Activity:
Give back every entry below, exactly as written.

● ● ● ● ● ● ●

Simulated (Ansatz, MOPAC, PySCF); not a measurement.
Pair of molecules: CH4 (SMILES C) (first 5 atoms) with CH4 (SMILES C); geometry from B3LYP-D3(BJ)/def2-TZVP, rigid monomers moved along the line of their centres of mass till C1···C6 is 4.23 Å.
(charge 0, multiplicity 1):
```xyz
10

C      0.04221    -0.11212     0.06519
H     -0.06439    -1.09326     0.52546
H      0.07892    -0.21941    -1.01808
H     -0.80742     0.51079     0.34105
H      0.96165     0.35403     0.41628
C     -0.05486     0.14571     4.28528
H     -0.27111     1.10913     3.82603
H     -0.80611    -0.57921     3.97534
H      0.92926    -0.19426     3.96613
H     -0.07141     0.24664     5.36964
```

● ● ● ● ● ● ●

Written answer:
Simulated (Ansatz, MOPAC, PySCF); not a measurement.
Pair of molecules: CH4 (SMILES C) (first 5 atoms) with CH4 (SMILES C); geometry from B3LYP-D3(BJ)/def2-TZVP, rigid monomers moved along the line of their centres of mass till C1···C6 is 4.23 Å.
(charge 0, multiplicity 1):
```xyz
10

C      0.04221    -0.11212     0.06519
H     -0.06439    -1.09326     0.52546
H      0.07892    -0.21941    -1.01808
H     -0.80742     0.51079     0.34105
H      0.96165     0.35403     0.41628
C     -0.05486     0.14571     4.28528
H     -0.27111     1.10913     3.82603
H     -0.80611    -0.57921     3.97534
H      0.92926    -0.19426     3.96613
H     -0.07141     0.24664     5.36964
```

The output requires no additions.